─── Dataset excerpts ───

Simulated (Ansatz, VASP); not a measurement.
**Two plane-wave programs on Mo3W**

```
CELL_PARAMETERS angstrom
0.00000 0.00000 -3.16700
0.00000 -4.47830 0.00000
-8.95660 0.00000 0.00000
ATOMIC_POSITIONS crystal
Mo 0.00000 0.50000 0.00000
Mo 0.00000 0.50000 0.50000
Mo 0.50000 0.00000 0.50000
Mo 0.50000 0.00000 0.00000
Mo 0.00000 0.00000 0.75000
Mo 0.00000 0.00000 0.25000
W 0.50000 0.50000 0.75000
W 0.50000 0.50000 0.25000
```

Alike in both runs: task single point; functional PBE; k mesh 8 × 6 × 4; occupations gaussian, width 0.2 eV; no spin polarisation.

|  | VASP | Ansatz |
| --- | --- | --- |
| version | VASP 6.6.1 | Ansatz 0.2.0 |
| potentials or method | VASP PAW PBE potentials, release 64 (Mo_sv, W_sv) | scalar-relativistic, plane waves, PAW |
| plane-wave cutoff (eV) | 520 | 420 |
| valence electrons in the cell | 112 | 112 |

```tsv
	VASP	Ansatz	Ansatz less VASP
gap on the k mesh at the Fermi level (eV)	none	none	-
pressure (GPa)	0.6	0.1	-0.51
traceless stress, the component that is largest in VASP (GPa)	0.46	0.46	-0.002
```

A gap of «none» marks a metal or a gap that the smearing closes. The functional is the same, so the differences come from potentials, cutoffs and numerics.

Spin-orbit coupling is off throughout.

───

**Exercise**
What is asked for is an exact copy of the lines above from the one containing "Alike in both" through the one containing "waves, PAW |", and only those.

**Response area**
Alike in both runs: task single point; functional PBE; k mesh 8 × 6 × 4; occupations gaussian, width 0.2 eV; no spin polarisation.

|  | VASP | Ansatz |
| --- | --- | --- |
| version | VASP 6.6.1 | Ansatz 0.2.0 |
| potentials or method | VASP PAW PBE potentials, release 64 (Mo_sv, W_sv) | scalar-relativistic, plane waves, PAW |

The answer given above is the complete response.